### Exercise
Going down the data below, set down exactly the line with "Level of this" and each line after it through the line with "Relaxation step 6 was tried and not accepted."; no other lines.

Records shown section start

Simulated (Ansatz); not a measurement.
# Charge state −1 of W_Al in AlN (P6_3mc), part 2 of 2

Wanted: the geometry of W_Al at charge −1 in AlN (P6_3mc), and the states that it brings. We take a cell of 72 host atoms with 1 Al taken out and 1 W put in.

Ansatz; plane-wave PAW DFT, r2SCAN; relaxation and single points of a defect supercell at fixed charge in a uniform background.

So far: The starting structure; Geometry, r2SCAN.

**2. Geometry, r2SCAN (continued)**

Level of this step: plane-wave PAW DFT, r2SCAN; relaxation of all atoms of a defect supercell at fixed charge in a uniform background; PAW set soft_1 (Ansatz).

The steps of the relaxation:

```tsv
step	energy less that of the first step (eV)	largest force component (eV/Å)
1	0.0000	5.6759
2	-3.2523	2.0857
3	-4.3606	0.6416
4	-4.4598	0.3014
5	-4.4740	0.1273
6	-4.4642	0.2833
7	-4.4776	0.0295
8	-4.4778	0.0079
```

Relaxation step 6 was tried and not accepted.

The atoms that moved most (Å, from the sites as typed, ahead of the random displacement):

Records shown section end

### Answer section
Level of this step: plane-wave PAW DFT, r2SCAN; relaxation of all atoms of a defect supercell at fixed charge in a uniform background; PAW set soft_1 (Ansatz).

The steps of the relaxation:

```tsv
step	energy less that of the first step (eV)	largest force component (eV/Å)
1	0.0000	5.6759
2	-3.2523	2.0857
3	-4.3606	0.6416
4	-4.4598	0.3014
5	-4.4740	0.1273
6	-4.4642	0.2833
7	-4.4776	0.0295
8	-4.4778	0.0079
```

Relaxation step 6 was tried and not accepted.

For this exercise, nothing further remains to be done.